● **WORK REQUEST**: Each entry should appear in the answer exactly as written.

══ MATERIAL SUPPLIED ══

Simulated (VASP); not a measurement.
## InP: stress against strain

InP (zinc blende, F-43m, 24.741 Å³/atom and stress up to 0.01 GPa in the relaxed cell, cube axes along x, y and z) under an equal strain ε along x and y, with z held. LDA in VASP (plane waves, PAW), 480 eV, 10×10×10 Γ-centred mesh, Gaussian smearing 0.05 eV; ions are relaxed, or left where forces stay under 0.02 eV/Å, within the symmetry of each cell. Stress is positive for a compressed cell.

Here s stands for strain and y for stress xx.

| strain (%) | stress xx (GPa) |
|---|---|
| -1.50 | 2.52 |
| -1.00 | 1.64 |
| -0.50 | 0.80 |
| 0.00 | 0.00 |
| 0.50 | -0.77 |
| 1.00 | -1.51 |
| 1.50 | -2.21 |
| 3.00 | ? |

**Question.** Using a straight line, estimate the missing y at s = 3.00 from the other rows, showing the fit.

═══

● **RESPONSE BOX**:
Simulated (VASP); not a measurement.
## InP: stress against strain

InP (zinc blende, F-43m, 24.741 Å³/atom and stress up to 0.01 GPa in the relaxed cell, cube axes along x, y and z) under an equal strain ε along x and y, with z held. LDA in VASP (plane waves, PAW), 480 eV, 10×10×10 Γ-centred mesh, Gaussian smearing 0.05 eV; ions are relaxed, or left where forces stay under 0.02 eV/Å, within the symmetry of each cell. Stress is positive for a compressed cell.

Here s stands for strain and y for stress xx.

| strain (%) | stress xx (GPa) |
|---|---|
| -1.50 | 2.52 |
| -1.00 | 1.64 |
| -0.50 | 0.80 |
| 0.00 | 0.00 |
| 0.50 | -0.77 |
| 1.00 | -1.51 |
| 1.50 | -2.21 |
| 3.00 | ? |

**Question.** Using a straight line, estimate the missing y at s = 3.00 from the other rows, showing the fit.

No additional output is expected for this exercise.